Required action — Copy out all the entries shown below, exactly as they appear.

------ Dataset records ------

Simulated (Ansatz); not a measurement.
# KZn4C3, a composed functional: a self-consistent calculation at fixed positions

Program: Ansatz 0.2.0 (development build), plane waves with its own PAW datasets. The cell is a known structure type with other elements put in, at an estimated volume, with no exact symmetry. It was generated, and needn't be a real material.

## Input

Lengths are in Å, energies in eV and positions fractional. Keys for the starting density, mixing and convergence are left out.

------

Written response —
Simulated (Ansatz); not a measurement.
# KZn4C3, a composed functional: a self-consistent calculation at fixed positions

Program: Ansatz 0.2.0 (development build), plane waves with its own PAW datasets. The cell is a known structure type with other elements put in, at an estimated volume, with no exact symmetry. It was generated, and needn't be a real material.

## Input

Lengths are in Å, energies in eV and positions fractional. Keys for the starting density, mixing and convergence are left out.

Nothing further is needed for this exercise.